BEGIN ENTRIES SUPPLIED

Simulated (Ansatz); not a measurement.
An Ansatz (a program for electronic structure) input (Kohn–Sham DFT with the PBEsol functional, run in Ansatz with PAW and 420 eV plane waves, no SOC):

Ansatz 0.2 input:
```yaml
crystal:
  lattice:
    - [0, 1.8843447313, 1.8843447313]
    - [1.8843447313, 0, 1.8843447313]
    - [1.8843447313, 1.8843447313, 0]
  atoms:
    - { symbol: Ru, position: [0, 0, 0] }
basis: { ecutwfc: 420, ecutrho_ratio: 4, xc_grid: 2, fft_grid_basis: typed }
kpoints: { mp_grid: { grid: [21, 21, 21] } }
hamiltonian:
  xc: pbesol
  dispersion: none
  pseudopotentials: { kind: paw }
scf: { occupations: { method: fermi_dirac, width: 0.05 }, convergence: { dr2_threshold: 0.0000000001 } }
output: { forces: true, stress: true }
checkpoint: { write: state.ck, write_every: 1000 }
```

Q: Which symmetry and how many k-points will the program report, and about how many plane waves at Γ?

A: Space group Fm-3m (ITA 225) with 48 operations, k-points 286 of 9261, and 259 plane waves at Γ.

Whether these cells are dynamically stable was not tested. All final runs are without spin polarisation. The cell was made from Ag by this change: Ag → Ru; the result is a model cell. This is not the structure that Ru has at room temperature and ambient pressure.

END ENTRIES SUPPLIED

#### BRIEF:
Return, please, the lines of the data from the first through the line containing "A: Space group", both kept, exactly as they stand and nothing more.

#### ANSWER SECTION:
Simulated (Ansatz); not a measurement.
An Ansatz (a program for electronic structure) input (Kohn–Sham DFT with the PBEsol functional, run in Ansatz with PAW and 420 eV plane waves, no SOC):

Ansatz 0.2 input:
```yaml
crystal:
  lattice:
    - [0, 1.8843447313, 1.8843447313]
    - [1.8843447313, 0, 1.8843447313]
    - [1.8843447313, 1.8843447313, 0]
  atoms:
    - { symbol: Ru, position: [0, 0, 0] }
basis: { ecutwfc: 420, ecutrho_ratio: 4, xc_grid: 2, fft_grid_basis: typed }
kpoints: { mp_grid: { grid: [21, 21, 21] } }
hamiltonian:
  xc: pbesol
  dispersion: none
  pseudopotentials: { kind: paw }
scf: { occupations: { method: fermi_dirac, width: 0.05 }, convergence: { dr2_threshold: 0.0000000001 } }
output: { forces: true, stress: true }
checkpoint: { write: state.ck, write_every: 1000 }
```

Q: Which symmetry and how many k-points will the program report, and about how many plane waves at Γ?

A: Space group Fm-3m (ITA 225) with 48 operations, k-points 286 of 9261, and 259 plane waves at Γ.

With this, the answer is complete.